RECORDED INFORMATION:
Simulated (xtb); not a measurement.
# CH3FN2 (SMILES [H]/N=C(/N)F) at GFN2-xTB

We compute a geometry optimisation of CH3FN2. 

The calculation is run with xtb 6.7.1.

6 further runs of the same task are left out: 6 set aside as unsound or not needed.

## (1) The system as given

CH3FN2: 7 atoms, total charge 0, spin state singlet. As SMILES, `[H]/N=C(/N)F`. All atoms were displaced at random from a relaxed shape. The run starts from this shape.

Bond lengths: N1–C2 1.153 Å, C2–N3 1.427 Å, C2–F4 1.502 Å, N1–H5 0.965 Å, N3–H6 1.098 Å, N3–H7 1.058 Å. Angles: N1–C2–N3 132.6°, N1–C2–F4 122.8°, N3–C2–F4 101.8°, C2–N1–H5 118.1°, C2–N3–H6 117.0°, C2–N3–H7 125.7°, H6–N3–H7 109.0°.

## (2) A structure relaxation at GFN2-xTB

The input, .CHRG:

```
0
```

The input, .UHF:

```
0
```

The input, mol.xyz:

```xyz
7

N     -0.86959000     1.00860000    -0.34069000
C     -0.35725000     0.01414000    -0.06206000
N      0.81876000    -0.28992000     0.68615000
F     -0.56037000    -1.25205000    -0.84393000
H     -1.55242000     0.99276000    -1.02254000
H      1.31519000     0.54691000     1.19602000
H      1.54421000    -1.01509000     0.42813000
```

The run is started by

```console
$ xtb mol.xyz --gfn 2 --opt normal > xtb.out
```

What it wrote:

WORK INSTRUCTION: Everything from the line with "We compute a" through the line with "CH3FN2: 7 atoms, total" should be written out exactly as it appears above, end lines included, and nothing outside that range.

PROBLEM SOLUTION:
We compute a geometry optimisation of CH3FN2. 

The calculation is run with xtb 6.7.1.

6 further runs of the same task are left out: 6 set aside as unsound or not needed.

## (1) The system as given

CH3FN2: 7 atoms, total charge 0, spin state singlet. As SMILES, `[H]/N=C(/N)F`. All atoms were displaced at random from a relaxed shape. The run starts from this shape.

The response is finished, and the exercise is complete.